Brief :: Would you reproduce all of the entries below, character for character?

====== Dataset entries

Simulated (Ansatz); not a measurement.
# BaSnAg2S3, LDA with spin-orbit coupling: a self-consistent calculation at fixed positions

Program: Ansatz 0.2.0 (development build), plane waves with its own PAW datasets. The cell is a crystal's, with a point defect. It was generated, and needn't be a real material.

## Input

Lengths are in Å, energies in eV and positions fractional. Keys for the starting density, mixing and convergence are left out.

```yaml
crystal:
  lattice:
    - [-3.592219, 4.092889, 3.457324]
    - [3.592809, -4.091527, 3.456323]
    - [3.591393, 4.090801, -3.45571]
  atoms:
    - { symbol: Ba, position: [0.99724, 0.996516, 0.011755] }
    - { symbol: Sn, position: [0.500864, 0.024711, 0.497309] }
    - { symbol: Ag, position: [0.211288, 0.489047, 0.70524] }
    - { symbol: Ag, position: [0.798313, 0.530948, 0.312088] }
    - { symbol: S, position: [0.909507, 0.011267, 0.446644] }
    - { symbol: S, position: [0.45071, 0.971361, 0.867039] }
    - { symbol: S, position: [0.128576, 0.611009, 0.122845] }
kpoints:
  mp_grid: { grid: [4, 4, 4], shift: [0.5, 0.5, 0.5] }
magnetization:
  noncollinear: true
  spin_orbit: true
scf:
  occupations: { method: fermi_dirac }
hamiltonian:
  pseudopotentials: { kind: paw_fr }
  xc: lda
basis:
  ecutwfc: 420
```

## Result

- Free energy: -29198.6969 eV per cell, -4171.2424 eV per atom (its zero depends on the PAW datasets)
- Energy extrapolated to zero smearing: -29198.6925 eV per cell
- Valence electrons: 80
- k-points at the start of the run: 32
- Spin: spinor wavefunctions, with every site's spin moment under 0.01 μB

============

Answer section ::
Simulated (Ansatz); not a measurement.
# BaSnAg2S3, LDA with spin-orbit coupling: a self-consistent calculation at fixed positions

Program: Ansatz 0.2.0 (development build), plane waves with its own PAW datasets. The cell is a crystal's, with a point defect. It was generated, and needn't be a real material.

## Input

Lengths are in Å, energies in eV and positions fractional. Keys for the starting density, mixing and convergence are left out.

```yaml
crystal:
  lattice:
    - [-3.592219, 4.092889, 3.457324]
    - [3.592809, -4.091527, 3.456323]
    - [3.591393, 4.090801, -3.45571]
  atoms:
    - { symbol: Ba, position: [0.99724, 0.996516, 0.011755] }
    - { symbol: Sn, position: [0.500864, 0.024711, 0.497309] }
    - { symbol: Ag, position: [0.211288, 0.489047, 0.70524] }
    - { symbol: Ag, position: [0.798313, 0.530948, 0.312088] }
    - { symbol: S, position: [0.909507, 0.011267, 0.446644] }
    - { symbol: S, position: [0.45071, 0.971361, 0.867039] }
    - { symbol: S, position: [0.128576, 0.611009, 0.122845] }
kpoints:
  mp_grid: { grid: [4, 4, 4], shift: [0.5, 0.5, 0.5] }
magnetization:
  noncollinear: true
  spin_orbit: true
scf:
  occupations: { method: fermi_dirac }
hamiltonian:
  pseudopotentials: { kind: paw_fr }
  xc: lda
basis:
  ecutwfc: 420
```

## Result

- Free energy: -29198.6969 eV per cell, -4171.2424 eV per atom (its zero depends on the PAW datasets)
- Energy extrapolated to zero smearing: -29198.6925 eV per cell
- Valence electrons: 80
- k-points at the start of the run: 32
- Spin: spinor wavefunctions, with every site's spin moment under 0.01 μB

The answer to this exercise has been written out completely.